• [Record set]
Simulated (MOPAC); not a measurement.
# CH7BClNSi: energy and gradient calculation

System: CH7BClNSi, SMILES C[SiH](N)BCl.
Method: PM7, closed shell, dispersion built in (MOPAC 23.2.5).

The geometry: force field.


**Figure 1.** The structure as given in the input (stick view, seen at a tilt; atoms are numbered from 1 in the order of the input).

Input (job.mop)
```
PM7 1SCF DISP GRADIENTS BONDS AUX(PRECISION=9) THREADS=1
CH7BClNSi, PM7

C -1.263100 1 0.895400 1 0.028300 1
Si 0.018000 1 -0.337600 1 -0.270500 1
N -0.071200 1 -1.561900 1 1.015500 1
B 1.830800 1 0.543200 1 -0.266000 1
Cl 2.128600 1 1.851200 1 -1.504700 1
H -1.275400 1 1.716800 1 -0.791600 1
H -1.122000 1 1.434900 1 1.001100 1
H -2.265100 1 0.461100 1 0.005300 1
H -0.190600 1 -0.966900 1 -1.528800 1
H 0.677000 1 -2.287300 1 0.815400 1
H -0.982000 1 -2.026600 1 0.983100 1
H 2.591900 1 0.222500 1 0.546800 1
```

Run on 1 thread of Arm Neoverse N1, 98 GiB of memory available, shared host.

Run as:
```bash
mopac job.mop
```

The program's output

• [Required action] Only certain lines are wanted. Please return exactly those from the top of the data through the line with "The geometry: force field.".

• [Response]
Simulated (MOPAC); not a measurement.
# CH7BClNSi: energy and gradient calculation

System: CH7BClNSi, SMILES C[SiH](N)BCl.
Method: PM7, closed shell, dispersion built in (MOPAC 23.2.5).

The geometry: force field.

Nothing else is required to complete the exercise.